In the listing below, the lines from the first through the one with "Functional | PBE0 |" are to be copied word for word.

______

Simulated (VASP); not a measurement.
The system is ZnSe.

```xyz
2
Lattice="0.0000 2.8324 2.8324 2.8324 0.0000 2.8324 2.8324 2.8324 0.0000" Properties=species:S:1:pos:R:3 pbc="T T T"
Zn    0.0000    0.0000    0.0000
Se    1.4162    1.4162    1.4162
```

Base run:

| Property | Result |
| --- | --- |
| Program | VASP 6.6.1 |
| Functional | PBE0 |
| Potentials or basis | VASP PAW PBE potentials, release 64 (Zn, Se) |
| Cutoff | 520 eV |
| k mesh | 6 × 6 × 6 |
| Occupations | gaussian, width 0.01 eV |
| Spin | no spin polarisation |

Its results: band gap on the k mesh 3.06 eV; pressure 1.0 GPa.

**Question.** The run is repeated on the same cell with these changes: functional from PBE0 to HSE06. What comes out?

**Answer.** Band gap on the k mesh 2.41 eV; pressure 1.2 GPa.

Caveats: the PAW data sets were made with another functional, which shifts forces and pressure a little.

______

EXERCISE OUTPUT →
Simulated (VASP); not a measurement.
The system is ZnSe.

```xyz
2
Lattice="0.0000 2.8324 2.8324 2.8324 0.0000 2.8324 2.8324 2.8324 0.0000" Properties=species:S:1:pos:R:3 pbc="T T T"
Zn    0.0000    0.0000    0.0000
Se    1.4162    1.4162    1.4162
```

Base run:

| Property | Result |
| --- | --- |
| Program | VASP 6.6.1 |
| Functional | PBE0 |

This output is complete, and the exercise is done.